=== DATASET CONTENT ===
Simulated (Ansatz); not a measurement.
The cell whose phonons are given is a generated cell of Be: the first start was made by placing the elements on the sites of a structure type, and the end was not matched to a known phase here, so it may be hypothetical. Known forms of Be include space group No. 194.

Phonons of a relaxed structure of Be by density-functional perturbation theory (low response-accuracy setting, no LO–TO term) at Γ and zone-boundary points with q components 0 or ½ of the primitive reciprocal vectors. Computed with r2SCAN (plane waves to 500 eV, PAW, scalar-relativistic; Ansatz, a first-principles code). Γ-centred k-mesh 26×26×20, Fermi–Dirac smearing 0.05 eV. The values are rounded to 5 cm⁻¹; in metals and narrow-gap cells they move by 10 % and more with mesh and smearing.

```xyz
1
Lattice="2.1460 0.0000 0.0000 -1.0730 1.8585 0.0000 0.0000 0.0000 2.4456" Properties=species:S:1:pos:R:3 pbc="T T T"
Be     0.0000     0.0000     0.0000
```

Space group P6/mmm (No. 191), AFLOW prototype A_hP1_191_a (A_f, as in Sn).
===

**ACTION ITEM:** Beginning at the first line of the records, retype exactly every line up to and including the one with "The cell whose".

**TASK RESPONSE:**
Simulated (Ansatz); not a measurement.
The cell whose phonons are given is a generated cell of Be: the first start was made by placing the elements on the sites of a structure type, and the end was not matched to a known phase here, so it may be hypothetical. Known forms of Be include space group No. 194.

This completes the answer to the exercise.